## ASSIGNMENT
Please restate the following records word for word.

+++ DATA +++

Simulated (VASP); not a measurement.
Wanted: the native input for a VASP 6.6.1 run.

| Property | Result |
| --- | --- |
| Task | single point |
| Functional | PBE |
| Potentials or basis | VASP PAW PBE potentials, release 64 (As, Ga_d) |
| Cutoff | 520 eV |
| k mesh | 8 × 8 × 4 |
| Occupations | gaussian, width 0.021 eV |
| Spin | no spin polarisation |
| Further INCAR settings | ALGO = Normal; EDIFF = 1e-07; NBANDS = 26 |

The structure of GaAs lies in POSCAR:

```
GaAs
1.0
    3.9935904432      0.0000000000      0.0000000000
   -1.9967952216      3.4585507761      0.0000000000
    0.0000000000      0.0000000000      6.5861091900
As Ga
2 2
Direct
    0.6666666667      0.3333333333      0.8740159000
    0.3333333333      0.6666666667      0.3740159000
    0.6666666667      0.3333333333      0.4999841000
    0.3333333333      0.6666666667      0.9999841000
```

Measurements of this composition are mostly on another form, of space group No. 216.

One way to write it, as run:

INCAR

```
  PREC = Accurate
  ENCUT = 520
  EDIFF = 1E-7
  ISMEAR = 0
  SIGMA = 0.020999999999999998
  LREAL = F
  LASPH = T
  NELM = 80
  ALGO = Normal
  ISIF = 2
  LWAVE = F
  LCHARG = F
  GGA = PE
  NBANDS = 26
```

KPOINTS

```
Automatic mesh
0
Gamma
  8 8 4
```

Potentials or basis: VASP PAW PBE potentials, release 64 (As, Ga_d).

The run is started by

+++

## ANSWER AREA
Simulated (VASP); not a measurement.
Wanted: the native input for a VASP 6.6.1 run.

| Property | Result |
| --- | --- |
| Task | single point |
| Functional | PBE |
| Potentials or basis | VASP PAW PBE potentials, release 64 (As, Ga_d) |
| Cutoff | 520 eV |
| k mesh | 8 × 8 × 4 |
| Occupations | gaussian, width 0.021 eV |
| Spin | no spin polarisation |
| Further INCAR settings | ALGO = Normal; EDIFF = 1e-07; NBANDS = 26 |

The structure of GaAs lies in POSCAR:

```
GaAs
1.0
    3.9935904432      0.0000000000      0.0000000000
   -1.9967952216      3.4585507761      0.0000000000
    0.0000000000      0.0000000000      6.5861091900
As Ga
2 2
Direct
    0.6666666667      0.3333333333      0.8740159000
    0.3333333333      0.6666666667      0.3740159000
    0.6666666667      0.3333333333      0.4999841000
    0.3333333333      0.6666666667      0.9999841000
```

Measurements of this composition are mostly on another form, of space group No. 216.

One way to write it, as run:

INCAR

```
  PREC = Accurate
  ENCUT = 520
  EDIFF = 1E-7
  ISMEAR = 0
  SIGMA = 0.020999999999999998
  LREAL = F
  LASPH = T
  NELM = 80
  ALGO = Normal
  ISIF = 2
  LWAVE = F
  LCHARG = F
  GGA = PE
  NBANDS = 26
```

KPOINTS

```
Automatic mesh
0
Gamma
  8 8 4
```

Potentials or basis: VASP PAW PBE potentials, release 64 (As, Ga_d).

The run is started by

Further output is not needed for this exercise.